> _RECORD SET_:
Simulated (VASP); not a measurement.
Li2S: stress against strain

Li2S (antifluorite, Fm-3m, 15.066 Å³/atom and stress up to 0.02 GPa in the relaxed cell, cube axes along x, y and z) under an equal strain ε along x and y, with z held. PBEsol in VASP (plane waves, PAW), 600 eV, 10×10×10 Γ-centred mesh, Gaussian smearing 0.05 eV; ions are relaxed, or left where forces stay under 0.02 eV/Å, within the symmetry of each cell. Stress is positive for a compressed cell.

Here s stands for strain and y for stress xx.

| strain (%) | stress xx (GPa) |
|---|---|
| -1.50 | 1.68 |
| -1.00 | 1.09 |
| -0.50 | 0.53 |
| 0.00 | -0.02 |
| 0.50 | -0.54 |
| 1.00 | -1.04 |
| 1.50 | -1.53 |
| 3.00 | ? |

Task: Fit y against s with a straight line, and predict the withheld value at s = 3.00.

> _WORK REQUEST_:
Your answer must be the full listing above, printed exactly as it stands.

> _ANSWER SPACE_:
Simulated (VASP); not a measurement.
Li2S: stress against strain

Li2S (antifluorite, Fm-3m, 15.066 Å³/atom and stress up to 0.02 GPa in the relaxed cell, cube axes along x, y and z) under an equal strain ε along x and y, with z held. PBEsol in VASP (plane waves, PAW), 600 eV, 10×10×10 Γ-centred mesh, Gaussian smearing 0.05 eV; ions are relaxed, or left where forces stay under 0.02 eV/Å, within the symmetry of each cell. Stress is positive for a compressed cell.

Here s stands for strain and y for stress xx.

| strain (%) | stress xx (GPa) |
|---|---|
| -1.50 | 1.68 |
| -1.00 | 1.09 |
| -0.50 | 0.53 |
| 0.00 | -0.02 |
| 0.50 | -0.54 |
| 1.00 | -1.04 |
| 1.50 | -1.53 |
| 3.00 | ? |

Task: Fit y against s with a straight line, and predict the withheld value at s = 3.00.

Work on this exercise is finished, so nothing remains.